WORK INSTRUCTION: Nothing may be left out or changed. Print every entry.

++++ DATA EXTRACT ++++
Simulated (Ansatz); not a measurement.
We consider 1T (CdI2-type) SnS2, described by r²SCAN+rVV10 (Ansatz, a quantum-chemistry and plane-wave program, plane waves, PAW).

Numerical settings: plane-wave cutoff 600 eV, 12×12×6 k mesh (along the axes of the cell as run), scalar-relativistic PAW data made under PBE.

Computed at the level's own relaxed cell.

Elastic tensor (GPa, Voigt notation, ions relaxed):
++++

TASK OUTPUT:
Simulated (Ansatz); not a measurement.
We consider 1T (CdI2-type) SnS2, described by r²SCAN+rVV10 (Ansatz, a quantum-chemistry and plane-wave program, plane waves, PAW).

Numerical settings: plane-wave cutoff 600 eV, 12×12×6 k mesh (along the axes of the cell as run), scalar-relativistic PAW data made under PBE.

Computed at the level's own relaxed cell.

Elastic tensor (GPa, Voigt notation, ions relaxed):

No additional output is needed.